· · · · · · ·

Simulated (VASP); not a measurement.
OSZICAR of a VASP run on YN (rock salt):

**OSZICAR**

· · · · · · ·

→ Work item
Exactly as it stands, output the whole listing.

→ Task response
Simulated (VASP); not a measurement.
OSZICAR of a VASP run on YN (rock salt):

**OSZICAR**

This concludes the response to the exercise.